Work order:
With the material below, print exactly the lines between the line holding "# Cross-check of" and the line holding "One calculation is", inclusive. Add nothing else.

Exercise data:
⁂
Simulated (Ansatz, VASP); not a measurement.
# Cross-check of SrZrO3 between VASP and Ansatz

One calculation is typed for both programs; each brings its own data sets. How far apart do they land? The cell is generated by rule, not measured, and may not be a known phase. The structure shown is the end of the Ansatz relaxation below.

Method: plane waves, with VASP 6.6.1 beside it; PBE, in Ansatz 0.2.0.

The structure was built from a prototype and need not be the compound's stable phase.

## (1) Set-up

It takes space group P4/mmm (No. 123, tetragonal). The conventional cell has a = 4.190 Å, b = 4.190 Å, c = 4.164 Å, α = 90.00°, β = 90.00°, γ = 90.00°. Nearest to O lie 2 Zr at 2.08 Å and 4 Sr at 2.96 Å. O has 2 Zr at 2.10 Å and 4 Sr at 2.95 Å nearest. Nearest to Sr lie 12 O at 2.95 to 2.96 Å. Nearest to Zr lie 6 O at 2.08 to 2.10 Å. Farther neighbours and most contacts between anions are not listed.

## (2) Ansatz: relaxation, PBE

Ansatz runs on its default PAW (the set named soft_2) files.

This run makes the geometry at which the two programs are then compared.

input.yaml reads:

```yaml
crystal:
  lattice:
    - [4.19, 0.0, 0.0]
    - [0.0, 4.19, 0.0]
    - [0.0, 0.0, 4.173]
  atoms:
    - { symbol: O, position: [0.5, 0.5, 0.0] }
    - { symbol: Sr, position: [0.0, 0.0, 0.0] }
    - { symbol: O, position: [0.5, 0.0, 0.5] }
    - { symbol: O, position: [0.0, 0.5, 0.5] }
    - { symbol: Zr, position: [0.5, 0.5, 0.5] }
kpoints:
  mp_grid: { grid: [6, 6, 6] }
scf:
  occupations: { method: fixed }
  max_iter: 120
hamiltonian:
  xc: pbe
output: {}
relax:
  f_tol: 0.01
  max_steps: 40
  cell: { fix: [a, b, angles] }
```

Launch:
⁂

Worked solution:
# Cross-check of SrZrO3 between VASP and Ansatz

One calculation is typed for both programs; each brings its own data sets. How far apart do they land? The cell is generated by rule, not measured, and may not be a known phase. The structure shown is the end of the Ansatz relaxation below.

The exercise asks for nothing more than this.